| Requirement |
Every line of the listing should be transcribed exactly, with nothing left out.

####################
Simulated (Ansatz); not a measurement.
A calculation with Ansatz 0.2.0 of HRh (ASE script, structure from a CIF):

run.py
####################

| Result |
Simulated (Ansatz); not a measurement.
A calculation with Ansatz 0.2.0 of HRh (ASE script, structure from a CIF):

run.py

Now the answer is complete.